*** Block opens ***
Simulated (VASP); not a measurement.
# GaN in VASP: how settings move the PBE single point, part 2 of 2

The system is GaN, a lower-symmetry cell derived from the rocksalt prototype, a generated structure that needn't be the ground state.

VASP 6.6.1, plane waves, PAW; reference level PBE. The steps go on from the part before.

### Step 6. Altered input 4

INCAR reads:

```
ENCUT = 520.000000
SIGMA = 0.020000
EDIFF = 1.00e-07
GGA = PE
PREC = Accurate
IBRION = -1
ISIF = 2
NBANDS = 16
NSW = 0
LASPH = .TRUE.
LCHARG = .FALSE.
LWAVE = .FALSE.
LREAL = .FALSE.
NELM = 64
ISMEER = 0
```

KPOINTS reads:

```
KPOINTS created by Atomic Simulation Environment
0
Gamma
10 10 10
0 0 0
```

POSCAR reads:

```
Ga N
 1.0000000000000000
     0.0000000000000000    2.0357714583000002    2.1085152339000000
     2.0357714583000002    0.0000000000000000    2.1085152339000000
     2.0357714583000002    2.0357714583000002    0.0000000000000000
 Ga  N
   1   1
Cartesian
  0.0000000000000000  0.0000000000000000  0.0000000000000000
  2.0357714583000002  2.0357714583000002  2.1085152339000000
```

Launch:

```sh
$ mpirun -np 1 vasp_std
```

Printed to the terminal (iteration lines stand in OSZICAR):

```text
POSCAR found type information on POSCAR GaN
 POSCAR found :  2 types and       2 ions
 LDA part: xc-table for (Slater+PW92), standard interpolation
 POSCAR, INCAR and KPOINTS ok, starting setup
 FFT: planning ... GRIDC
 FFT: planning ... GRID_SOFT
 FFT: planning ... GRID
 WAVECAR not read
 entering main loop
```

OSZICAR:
*** Block closes ***

_Work order_.
Begin at the first line of the entries above and copy every line exactly, ending with the line that contains "VASP 6.6.1, plane".

_Your solution_.
Simulated (VASP); not a measurement.
# GaN in VASP: how settings move the PBE single point, part 2 of 2

The system is GaN, a lower-symmetry cell derived from the rocksalt prototype, a generated structure that needn't be the ground state.

VASP 6.6.1, plane waves, PAW; reference level PBE. The steps go on from the part before.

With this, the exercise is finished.